══════════════════════════════

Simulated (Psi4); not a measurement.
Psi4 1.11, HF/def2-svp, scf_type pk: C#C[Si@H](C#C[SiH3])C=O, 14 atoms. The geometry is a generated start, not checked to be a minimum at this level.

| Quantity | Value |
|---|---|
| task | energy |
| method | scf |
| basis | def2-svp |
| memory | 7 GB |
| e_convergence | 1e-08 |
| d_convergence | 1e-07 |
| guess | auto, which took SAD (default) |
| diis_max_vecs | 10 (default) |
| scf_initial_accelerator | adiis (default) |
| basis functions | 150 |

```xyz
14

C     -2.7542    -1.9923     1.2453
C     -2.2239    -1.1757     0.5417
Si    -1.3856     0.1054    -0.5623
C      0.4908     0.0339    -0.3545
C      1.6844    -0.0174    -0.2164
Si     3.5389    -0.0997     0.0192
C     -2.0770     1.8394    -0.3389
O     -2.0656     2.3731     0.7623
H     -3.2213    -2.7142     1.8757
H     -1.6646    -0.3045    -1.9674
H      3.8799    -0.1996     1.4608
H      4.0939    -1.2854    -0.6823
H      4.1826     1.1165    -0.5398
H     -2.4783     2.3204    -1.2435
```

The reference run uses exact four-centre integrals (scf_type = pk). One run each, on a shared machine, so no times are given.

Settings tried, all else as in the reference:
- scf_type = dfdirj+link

══════════════════════════════

Work order - Please print the lines from the start of the records up to and including the line with "Settings tried, all", copying each one exactly and leaving out the rest.

Task response -
Simulated (Psi4); not a measurement.
Psi4 1.11, HF/def2-svp, scf_type pk: C#C[Si@H](C#C[SiH3])C=O, 14 atoms. The geometry is a generated start, not checked to be a minimum at this level.

| Quantity | Value |
|---|---|
| task | energy |
| method | scf |
| basis | def2-svp |
| memory | 7 GB |
| e_convergence | 1e-08 |
| d_convergence | 1e-07 |
| guess | auto, which took SAD (default) |
| diis_max_vecs | 10 (default) |
| scf_initial_accelerator | adiis (default) |
| basis functions | 150 |

```xyz
14

C     -2.7542    -1.9923     1.2453
C     -2.2239    -1.1757     0.5417
Si    -1.3856     0.1054    -0.5623
C      0.4908     0.0339    -0.3545
C      1.6844    -0.0174    -0.2164
Si     3.5389    -0.0997     0.0192
C     -2.0770     1.8394    -0.3389
O     -2.0656     2.3731     0.7623
H     -3.2213    -2.7142     1.8757
H     -1.6646    -0.3045    -1.9674
H      3.8799    -0.1996     1.4608
H      4.0939    -1.2854    -0.6823
H      4.1826     1.1165    -0.5398
H     -2.4783     2.3204    -1.2435
```

The reference run uses exact four-centre integrals (scf_type = pk). One run each, on a shared machine, so no times are given.

Settings tried, all else as in the reference:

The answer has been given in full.